Data:
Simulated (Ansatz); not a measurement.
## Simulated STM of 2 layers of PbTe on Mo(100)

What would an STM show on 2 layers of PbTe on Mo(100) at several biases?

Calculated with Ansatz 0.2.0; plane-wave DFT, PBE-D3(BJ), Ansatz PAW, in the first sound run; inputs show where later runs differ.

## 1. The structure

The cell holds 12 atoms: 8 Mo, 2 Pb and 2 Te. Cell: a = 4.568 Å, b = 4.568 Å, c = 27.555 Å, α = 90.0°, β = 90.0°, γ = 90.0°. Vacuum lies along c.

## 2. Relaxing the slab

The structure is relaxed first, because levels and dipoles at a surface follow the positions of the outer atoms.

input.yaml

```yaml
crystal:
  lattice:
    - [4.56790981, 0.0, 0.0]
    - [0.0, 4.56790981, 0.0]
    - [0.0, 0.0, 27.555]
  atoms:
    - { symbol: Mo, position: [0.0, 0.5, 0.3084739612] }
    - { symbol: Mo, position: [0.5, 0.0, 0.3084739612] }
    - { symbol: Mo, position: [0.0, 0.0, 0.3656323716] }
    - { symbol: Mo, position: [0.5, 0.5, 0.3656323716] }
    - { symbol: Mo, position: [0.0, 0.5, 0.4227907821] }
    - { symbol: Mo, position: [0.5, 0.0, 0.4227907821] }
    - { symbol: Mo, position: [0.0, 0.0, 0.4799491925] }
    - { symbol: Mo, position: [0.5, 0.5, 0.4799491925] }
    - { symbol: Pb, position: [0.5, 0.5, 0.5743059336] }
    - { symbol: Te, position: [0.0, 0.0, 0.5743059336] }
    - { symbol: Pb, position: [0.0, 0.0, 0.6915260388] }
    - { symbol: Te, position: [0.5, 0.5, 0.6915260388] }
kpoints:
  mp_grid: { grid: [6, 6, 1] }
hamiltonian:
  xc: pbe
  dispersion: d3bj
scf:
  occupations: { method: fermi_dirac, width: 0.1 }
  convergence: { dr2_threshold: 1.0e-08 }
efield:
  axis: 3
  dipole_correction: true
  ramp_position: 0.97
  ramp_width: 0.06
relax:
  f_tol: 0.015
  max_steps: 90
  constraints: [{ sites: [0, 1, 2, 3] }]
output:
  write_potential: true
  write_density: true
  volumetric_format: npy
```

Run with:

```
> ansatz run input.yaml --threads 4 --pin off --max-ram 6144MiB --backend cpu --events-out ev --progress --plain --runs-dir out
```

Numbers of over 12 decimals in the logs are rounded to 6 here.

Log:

Task item: Copy out precisely the lines from the line with "## 1. The structure" to the line with "Numbers of over" in the material above, including those two lines and omitting all the rest.

Task response:
## 1. The structure

The cell holds 12 atoms: 8 Mo, 2 Pb and 2 Te. Cell: a = 4.568 Å, b = 4.568 Å, c = 27.555 Å, α = 90.0°, β = 90.0°, γ = 90.0°. Vacuum lies along c.

## 2. Relaxing the slab

The structure is relaxed first, because levels and dipoles at a surface follow the positions of the outer atoms.

input.yaml

```yaml
crystal:
  lattice:
    - [4.56790981, 0.0, 0.0]
    - [0.0, 4.56790981, 0.0]
    - [0.0, 0.0, 27.555]
  atoms:
    - { symbol: Mo, position: [0.0, 0.5, 0.3084739612] }
    - { symbol: Mo, position: [0.5, 0.0, 0.3084739612] }
    - { symbol: Mo, position: [0.0, 0.0, 0.3656323716] }
    - { symbol: Mo, position: [0.5, 0.5, 0.3656323716] }
    - { symbol: Mo, position: [0.0, 0.5, 0.4227907821] }
    - { symbol: Mo, position: [0.5, 0.0, 0.4227907821] }
    - { symbol: Mo, position: [0.0, 0.0, 0.4799491925] }
    - { symbol: Mo, position: [0.5, 0.5, 0.4799491925] }
    - { symbol: Pb, position: [0.5, 0.5, 0.5743059336] }
    - { symbol: Te, position: [0.0, 0.0, 0.5743059336] }
    - { symbol: Pb, position: [0.0, 0.0, 0.6915260388] }
    - { symbol: Te, position: [0.5, 0.5, 0.6915260388] }
kpoints:
  mp_grid: { grid: [6, 6, 1] }
hamiltonian:
  xc: pbe
  dispersion: d3bj
scf:
  occupations: { method: fermi_dirac, width: 0.1 }
  convergence: { dr2_threshold: 1.0e-08 }
efield:
  axis: 3
  dipole_correction: true
  ramp_position: 0.97
  ramp_width: 0.06
relax:
  f_tol: 0.015
  max_steps: 90
  constraints: [{ sites: [0, 1, 2, 3] }]
output:
  write_potential: true
  write_density: true
  volumetric_format: npy
```

Run with:

```
> ansatz run input.yaml --threads 4 --pin off --max-ram 6144MiB --backend cpu --events-out ev --progress --plain --runs-dir out
```

Numbers of over 12 decimals in the logs are rounded to 6 here.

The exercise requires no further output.